_ACTIVITY_. Would you return, word for word, the lines of the data below from the line with "sampling (eV) |" through the line with "element | 0.61 |", and no others?

_ENTRIES SUPPLIED_.
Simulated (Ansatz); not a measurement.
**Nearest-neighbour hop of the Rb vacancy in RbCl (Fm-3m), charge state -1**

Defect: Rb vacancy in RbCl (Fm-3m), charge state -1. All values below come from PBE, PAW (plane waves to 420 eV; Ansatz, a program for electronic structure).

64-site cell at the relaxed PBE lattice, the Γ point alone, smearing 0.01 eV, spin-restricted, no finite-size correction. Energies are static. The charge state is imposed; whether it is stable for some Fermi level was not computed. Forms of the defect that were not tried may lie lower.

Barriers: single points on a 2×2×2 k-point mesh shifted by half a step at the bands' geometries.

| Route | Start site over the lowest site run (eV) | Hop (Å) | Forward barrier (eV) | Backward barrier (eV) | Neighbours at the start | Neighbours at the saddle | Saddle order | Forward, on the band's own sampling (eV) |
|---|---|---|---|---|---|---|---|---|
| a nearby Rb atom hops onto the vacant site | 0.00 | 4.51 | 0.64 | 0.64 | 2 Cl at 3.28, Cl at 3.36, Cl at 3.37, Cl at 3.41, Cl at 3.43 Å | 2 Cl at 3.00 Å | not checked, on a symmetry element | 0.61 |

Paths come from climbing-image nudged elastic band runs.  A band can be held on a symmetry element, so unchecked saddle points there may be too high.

_WORKED SOLUTION_.
| Route | Start site over the lowest site run (eV) | Hop (Å) | Forward barrier (eV) | Backward barrier (eV) | Neighbours at the start | Neighbours at the saddle | Saddle order | Forward, on the band's own sampling (eV) |
|---|---|---|---|---|---|---|---|---|
| a nearby Rb atom hops onto the vacant site | 0.00 | 4.51 | 0.64 | 0.64 | 2 Cl at 3.28, Cl at 3.36, Cl at 3.37, Cl at 3.41, Cl at 3.43 Å | 2 Cl at 3.00 Å | not checked, on a symmetry element | 0.61 |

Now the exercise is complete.